(ACTION ITEM): The whole listing is to be retyped exactly as it appears.

DATASET EXCERPTS START

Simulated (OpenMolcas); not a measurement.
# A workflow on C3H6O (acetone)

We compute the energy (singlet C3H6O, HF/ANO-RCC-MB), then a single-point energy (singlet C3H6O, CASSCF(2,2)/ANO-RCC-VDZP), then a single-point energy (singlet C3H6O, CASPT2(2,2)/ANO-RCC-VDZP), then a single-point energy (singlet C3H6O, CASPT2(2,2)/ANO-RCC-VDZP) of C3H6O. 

DATASET EXCERPTS END

(SOLUTION):
Simulated (OpenMolcas); not a measurement.
# A workflow on C3H6O (acetone)

We compute the energy (singlet C3H6O, HF/ANO-RCC-MB), then a single-point energy (singlet C3H6O, CASSCF(2,2)/ANO-RCC-VDZP), then a single-point energy (singlet C3H6O, CASPT2(2,2)/ANO-RCC-VDZP), then a single-point energy (singlet C3H6O, CASPT2(2,2)/ANO-RCC-VDZP) of C3H6O. 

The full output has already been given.